■ **Work request**: From the first line of the entries below to the line with "V(P) curves upward, so", give each line again exactly.

■ **Exercise data**:
--- START ---
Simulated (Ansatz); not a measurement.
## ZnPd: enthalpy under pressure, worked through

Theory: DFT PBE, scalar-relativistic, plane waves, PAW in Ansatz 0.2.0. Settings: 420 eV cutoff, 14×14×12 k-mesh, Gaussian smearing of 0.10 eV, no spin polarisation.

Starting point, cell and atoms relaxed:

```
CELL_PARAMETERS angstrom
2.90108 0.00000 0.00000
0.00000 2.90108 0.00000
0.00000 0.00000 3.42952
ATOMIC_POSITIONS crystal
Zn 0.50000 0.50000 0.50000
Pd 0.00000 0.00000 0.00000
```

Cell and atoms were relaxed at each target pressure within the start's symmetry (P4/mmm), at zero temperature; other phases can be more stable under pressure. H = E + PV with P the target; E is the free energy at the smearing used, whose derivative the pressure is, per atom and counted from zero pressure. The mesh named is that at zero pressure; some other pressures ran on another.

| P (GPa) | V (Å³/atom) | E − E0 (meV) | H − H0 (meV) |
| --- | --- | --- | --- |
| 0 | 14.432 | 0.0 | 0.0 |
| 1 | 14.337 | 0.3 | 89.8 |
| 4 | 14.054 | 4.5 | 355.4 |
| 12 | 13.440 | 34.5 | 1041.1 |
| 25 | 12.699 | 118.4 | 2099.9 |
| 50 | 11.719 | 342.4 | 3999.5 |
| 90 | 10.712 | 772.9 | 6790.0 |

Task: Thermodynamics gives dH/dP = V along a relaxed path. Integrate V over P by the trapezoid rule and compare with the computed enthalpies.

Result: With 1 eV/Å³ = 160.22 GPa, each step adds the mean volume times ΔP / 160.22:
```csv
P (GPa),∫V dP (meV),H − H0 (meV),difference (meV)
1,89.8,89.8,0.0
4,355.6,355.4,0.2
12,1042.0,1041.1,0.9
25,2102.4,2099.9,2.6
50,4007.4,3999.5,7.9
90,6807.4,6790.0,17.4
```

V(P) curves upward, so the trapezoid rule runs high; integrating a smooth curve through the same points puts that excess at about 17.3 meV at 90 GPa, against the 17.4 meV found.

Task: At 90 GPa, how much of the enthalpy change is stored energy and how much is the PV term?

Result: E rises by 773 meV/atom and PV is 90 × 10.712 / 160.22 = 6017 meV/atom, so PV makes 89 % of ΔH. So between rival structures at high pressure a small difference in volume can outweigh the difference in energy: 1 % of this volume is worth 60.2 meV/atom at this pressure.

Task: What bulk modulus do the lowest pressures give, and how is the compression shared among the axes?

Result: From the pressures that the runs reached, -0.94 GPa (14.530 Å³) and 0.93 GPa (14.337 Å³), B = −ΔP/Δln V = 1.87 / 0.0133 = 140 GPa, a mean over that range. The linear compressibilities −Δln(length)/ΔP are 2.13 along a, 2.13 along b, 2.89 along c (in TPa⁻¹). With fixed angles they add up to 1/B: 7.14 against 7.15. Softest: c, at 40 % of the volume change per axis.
--- END ---

■ **Response area**:
Simulated (Ansatz); not a measurement.
## ZnPd: enthalpy under pressure, worked through

Theory: DFT PBE, scalar-relativistic, plane waves, PAW in Ansatz 0.2.0. Settings: 420 eV cutoff, 14×14×12 k-mesh, Gaussian smearing of 0.10 eV, no spin polarisation.

Starting point, cell and atoms relaxed:

```
CELL_PARAMETERS angstrom
2.90108 0.00000 0.00000
0.00000 2.90108 0.00000
0.00000 0.00000 3.42952
ATOMIC_POSITIONS crystal
Zn 0.50000 0.50000 0.50000
Pd 0.00000 0.00000 0.00000
```

Cell and atoms were relaxed at each target pressure within the start's symmetry (P4/mmm), at zero temperature; other phases can be more stable under pressure. H = E + PV with P the target; E is the free energy at the smearing used, whose derivative the pressure is, per atom and counted from zero pressure. The mesh named is that at zero pressure; some other pressures ran on another.

| P (GPa) | V (Å³/atom) | E − E0 (meV) | H − H0 (meV) |
| --- | --- | --- | --- |
| 0 | 14.432 | 0.0 | 0.0 |
| 1 | 14.337 | 0.3 | 89.8 |
| 4 | 14.054 | 4.5 | 355.4 |
| 12 | 13.440 | 34.5 | 1041.1 |
| 25 | 12.699 | 118.4 | 2099.9 |
| 50 | 11.719 | 342.4 | 3999.5 |
| 90 | 10.712 | 772.9 | 6790.0 |

Task: Thermodynamics gives dH/dP = V along a relaxed path. Integrate V over P by the trapezoid rule and compare with the computed enthalpies.

Result: With 1 eV/Å³ = 160.22 GPa, each step adds the mean volume times ΔP / 160.22:
```csv
P (GPa),∫V dP (meV),H − H0 (meV),difference (meV)
1,89.8,89.8,0.0
4,355.6,355.4,0.2
12,1042.0,1041.1,0.9
25,2102.4,2099.9,2.6
50,4007.4,3999.5,7.9
90,6807.4,6790.0,17.4
```

V(P) curves upward, so the trapezoid rule runs high; integrating a smooth curve through the same points puts that excess at about 17.3 meV at 90 GPa, against the 17.4 meV found.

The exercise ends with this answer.